* [Provided information]:
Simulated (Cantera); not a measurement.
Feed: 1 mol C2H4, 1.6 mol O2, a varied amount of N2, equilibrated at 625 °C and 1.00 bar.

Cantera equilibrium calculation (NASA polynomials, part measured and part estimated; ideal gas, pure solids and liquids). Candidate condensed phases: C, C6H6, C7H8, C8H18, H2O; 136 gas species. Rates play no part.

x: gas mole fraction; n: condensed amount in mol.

* [Work task]:
Would you write out all of the data exactly as given?

* [Exercise result]:
Simulated (Cantera); not a measurement.
Feed: 1 mol C2H4, 1.6 mol O2, a varied amount of N2, equilibrated at 625 °C and 1.00 bar.

Cantera equilibrium calculation (NASA polynomials, part measured and part estimated; ideal gas, pure solids and liquids). Candidate condensed phases: C, C6H6, C7H8, C8H18, H2O; 136 gas species. Rates play no part.

x: gas mole fraction; n: condensed amount in mol.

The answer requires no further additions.